LISTED ENTRIES:
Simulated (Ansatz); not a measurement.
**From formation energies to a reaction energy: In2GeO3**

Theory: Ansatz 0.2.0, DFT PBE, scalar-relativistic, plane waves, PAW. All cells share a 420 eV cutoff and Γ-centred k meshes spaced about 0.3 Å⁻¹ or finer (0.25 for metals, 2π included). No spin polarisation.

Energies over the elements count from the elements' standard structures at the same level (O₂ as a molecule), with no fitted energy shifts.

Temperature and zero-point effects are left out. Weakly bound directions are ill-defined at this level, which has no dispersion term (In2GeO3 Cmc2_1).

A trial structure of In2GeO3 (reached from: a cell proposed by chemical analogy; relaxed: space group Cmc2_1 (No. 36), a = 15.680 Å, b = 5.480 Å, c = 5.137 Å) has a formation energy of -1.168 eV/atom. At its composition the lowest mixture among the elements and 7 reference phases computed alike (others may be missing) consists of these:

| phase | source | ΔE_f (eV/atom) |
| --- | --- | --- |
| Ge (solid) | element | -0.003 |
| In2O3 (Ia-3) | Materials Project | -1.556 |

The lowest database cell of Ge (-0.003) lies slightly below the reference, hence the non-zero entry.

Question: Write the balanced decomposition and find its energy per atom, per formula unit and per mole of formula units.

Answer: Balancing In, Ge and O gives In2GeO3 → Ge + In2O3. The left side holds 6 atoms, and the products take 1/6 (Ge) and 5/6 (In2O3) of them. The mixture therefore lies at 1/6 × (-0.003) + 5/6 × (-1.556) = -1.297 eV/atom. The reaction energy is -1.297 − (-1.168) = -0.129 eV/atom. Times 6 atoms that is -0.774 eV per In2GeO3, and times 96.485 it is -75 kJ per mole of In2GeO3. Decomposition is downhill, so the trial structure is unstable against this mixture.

ASSIGNMENT:
Please copy, word for word, every line from the first line of the records through the line containing "Temperature and zero-point", with both of those lines included and nothing else.

EXERCISE ANSWER:
Simulated (Ansatz); not a measurement.
**From formation energies to a reaction energy: In2GeO3**

Theory: Ansatz 0.2.0, DFT PBE, scalar-relativistic, plane waves, PAW. All cells share a 420 eV cutoff and Γ-centred k meshes spaced about 0.3 Å⁻¹ or finer (0.25 for metals, 2π included). No spin polarisation.

Energies over the elements count from the elements' standard structures at the same level (O₂ as a molecule), with no fitted energy shifts.

Temperature and zero-point effects are left out. Weakly bound directions are ill-defined at this level, which has no dispersion term (In2GeO3 Cmc2_1).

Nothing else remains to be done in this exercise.